__Raw data__
------------

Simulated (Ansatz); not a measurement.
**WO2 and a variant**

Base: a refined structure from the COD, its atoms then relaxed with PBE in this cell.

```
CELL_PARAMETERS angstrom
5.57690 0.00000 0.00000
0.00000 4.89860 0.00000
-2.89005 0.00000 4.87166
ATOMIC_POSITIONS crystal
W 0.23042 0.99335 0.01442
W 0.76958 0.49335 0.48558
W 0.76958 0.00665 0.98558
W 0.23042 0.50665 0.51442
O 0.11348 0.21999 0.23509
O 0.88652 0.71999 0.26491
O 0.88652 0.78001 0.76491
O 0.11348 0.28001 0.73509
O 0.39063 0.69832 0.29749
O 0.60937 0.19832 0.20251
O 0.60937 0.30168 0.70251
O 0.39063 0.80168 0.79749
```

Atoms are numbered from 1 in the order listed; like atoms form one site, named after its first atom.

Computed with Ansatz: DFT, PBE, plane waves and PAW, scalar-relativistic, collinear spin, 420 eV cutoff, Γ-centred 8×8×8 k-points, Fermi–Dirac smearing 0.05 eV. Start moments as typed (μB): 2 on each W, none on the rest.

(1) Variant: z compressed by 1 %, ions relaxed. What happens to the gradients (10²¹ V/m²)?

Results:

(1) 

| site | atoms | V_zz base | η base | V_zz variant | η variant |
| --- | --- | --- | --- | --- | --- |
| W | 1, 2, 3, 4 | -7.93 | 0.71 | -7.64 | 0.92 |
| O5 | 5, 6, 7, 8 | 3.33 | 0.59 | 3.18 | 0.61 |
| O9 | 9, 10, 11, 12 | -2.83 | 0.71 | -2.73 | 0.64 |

------------

__Brief__
What do the lines above say from the one containing "and a variant**" down to the one containing "Atoms are numbered"? Return them exactly, both end lines included, and only them.

__Answer space__
**WO2 and a variant**

Base: a refined structure from the COD, its atoms then relaxed with PBE in this cell.

```
CELL_PARAMETERS angstrom
5.57690 0.00000 0.00000
0.00000 4.89860 0.00000
-2.89005 0.00000 4.87166
ATOMIC_POSITIONS crystal
W 0.23042 0.99335 0.01442
W 0.76958 0.49335 0.48558
W 0.76958 0.00665 0.98558
W 0.23042 0.50665 0.51442
O 0.11348 0.21999 0.23509
O 0.88652 0.71999 0.26491
O 0.88652 0.78001 0.76491
O 0.11348 0.28001 0.73509
O 0.39063 0.69832 0.29749
O 0.60937 0.19832 0.20251
O 0.60937 0.30168 0.70251
O 0.39063 0.80168 0.79749
```

Atoms are numbered from 1 in the order listed; like atoms form one site, named after its first atom.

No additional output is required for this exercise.